#### Required action
With the first line as the start and the line containing "Held fixed: nothing" as the end, write out every line of the records exactly.

#### Data
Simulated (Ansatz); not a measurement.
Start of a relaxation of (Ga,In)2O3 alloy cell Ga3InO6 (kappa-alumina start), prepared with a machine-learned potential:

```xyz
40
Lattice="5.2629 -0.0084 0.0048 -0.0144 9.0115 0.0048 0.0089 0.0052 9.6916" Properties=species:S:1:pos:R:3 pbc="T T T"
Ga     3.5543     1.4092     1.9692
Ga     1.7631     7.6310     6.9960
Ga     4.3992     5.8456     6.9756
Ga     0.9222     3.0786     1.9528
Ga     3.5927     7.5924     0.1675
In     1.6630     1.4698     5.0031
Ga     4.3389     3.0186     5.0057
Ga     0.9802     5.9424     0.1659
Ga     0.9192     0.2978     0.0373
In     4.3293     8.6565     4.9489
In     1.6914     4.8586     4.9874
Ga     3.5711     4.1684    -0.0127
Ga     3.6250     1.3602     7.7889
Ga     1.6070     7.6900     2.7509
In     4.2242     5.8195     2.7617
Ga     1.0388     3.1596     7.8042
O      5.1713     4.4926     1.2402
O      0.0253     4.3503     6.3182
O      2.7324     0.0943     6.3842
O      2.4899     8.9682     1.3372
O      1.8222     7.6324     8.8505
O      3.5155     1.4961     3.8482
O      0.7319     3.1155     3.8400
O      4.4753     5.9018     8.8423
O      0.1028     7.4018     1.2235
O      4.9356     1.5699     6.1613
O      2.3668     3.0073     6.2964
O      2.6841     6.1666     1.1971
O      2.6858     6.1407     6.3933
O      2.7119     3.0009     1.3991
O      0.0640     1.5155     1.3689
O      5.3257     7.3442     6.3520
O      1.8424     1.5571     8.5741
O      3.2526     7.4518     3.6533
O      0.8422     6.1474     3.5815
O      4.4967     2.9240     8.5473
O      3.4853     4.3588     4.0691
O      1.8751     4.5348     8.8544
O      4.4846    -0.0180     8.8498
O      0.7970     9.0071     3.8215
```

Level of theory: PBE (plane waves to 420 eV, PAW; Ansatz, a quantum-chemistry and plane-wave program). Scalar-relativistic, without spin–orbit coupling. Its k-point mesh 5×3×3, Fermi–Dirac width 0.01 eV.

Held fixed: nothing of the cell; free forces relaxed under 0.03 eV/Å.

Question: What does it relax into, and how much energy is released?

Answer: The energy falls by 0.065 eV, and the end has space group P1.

#### Your solution
Simulated (Ansatz); not a measurement.
Start of a relaxation of (Ga,In)2O3 alloy cell Ga3InO6 (kappa-alumina start), prepared with a machine-learned potential:

```xyz
40
Lattice="5.2629 -0.0084 0.0048 -0.0144 9.0115 0.0048 0.0089 0.0052 9.6916" Properties=species:S:1:pos:R:3 pbc="T T T"
Ga     3.5543     1.4092     1.9692
Ga     1.7631     7.6310     6.9960
Ga     4.3992     5.8456     6.9756
Ga     0.9222     3.0786     1.9528
Ga     3.5927     7.5924     0.1675
In     1.6630     1.4698     5.0031
Ga     4.3389     3.0186     5.0057
Ga     0.9802     5.9424     0.1659
Ga     0.9192     0.2978     0.0373
In     4.3293     8.6565     4.9489
In     1.6914     4.8586     4.9874
Ga     3.5711     4.1684    -0.0127
Ga     3.6250     1.3602     7.7889
Ga     1.6070     7.6900     2.7509
In     4.2242     5.8195     2.7617
Ga     1.0388     3.1596     7.8042
O      5.1713     4.4926     1.2402
O      0.0253     4.3503     6.3182
O      2.7324     0.0943     6.3842
O      2.4899     8.9682     1.3372
O      1.8222     7.6324     8.8505
O      3.5155     1.4961     3.8482
O      0.7319     3.1155     3.8400
O      4.4753     5.9018     8.8423
O      0.1028     7.4018     1.2235
O      4.9356     1.5699     6.1613
O      2.3668     3.0073     6.2964
O      2.6841     6.1666     1.1971
O      2.6858     6.1407     6.3933
O      2.7119     3.0009     1.3991
O      0.0640     1.5155     1.3689
O      5.3257     7.3442     6.3520
O      1.8424     1.5571     8.5741
O      3.2526     7.4518     3.6533
O      0.8422     6.1474     3.5815
O      4.4967     2.9240     8.5473
O      3.4853     4.3588     4.0691
O      1.8751     4.5348     8.8544
O      4.4846    -0.0180     8.8498
O      0.7970     9.0071     3.8215
```

Level of theory: PBE (plane waves to 420 eV, PAW; Ansatz, a quantum-chemistry and plane-wave program). Scalar-relativistic, without spin–orbit coupling. Its k-point mesh 5×3×3, Fermi–Dirac width 0.01 eV.

Held fixed: nothing of the cell; free forces relaxed under 0.03 eV/Å.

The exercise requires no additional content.